_Records shown:_
== == ==

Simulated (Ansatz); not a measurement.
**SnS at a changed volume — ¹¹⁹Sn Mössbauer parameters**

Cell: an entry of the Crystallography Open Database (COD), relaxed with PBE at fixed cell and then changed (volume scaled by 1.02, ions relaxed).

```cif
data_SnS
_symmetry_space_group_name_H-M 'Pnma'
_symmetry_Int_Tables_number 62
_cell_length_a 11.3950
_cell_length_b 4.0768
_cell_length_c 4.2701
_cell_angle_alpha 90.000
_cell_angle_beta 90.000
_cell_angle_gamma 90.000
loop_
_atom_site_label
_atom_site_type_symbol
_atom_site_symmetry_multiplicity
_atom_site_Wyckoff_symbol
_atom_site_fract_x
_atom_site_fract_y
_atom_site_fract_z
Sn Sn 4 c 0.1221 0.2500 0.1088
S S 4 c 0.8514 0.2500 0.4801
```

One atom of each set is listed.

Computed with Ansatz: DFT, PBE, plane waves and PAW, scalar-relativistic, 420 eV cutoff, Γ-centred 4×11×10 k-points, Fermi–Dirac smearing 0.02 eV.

== == ==

_Work request:_ Every record above is to be restated exactly as it reads.

_Exercise response:_
Simulated (Ansatz); not a measurement.
**SnS at a changed volume — ¹¹⁹Sn Mössbauer parameters**

Cell: an entry of the Crystallography Open Database (COD), relaxed with PBE at fixed cell and then changed (volume scaled by 1.02, ions relaxed).

```cif
data_SnS
_symmetry_space_group_name_H-M 'Pnma'
_symmetry_Int_Tables_number 62
_cell_length_a 11.3950
_cell_length_b 4.0768
_cell_length_c 4.2701
_cell_angle_alpha 90.000
_cell_angle_beta 90.000
_cell_angle_gamma 90.000
loop_
_atom_site_label
_atom_site_type_symbol
_atom_site_symmetry_multiplicity
_atom_site_Wyckoff_symbol
_atom_site_fract_x
_atom_site_fract_y
_atom_site_fract_z
Sn Sn 4 c 0.1221 0.2500 0.1088
S S 4 c 0.8514 0.2500 0.4801
```

One atom of each set is listed.

Computed with Ansatz: DFT, PBE, plane waves and PAW, scalar-relativistic, 420 eV cutoff, Γ-centred 4×11×10 k-points, Fermi–Dirac smearing 0.02 eV.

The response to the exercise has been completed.